•••
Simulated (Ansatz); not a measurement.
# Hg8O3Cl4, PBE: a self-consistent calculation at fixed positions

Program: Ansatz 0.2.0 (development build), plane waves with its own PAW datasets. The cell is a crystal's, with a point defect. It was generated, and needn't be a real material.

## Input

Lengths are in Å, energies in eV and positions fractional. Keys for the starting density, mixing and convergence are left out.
•••

Using the listing above, copy exactly the line that contains "# Hg8O3Cl4, PBE: a", the line that contains "Program: Ansatz 0.2.0", and each line that falls between them.

__Your solution__:
# Hg8O3Cl4, PBE: a self-consistent calculation at fixed positions

Program: Ansatz 0.2.0 (development build), plane waves with its own PAW datasets. The cell is a crystal's, with a point defect. It was generated, and needn't be a real material.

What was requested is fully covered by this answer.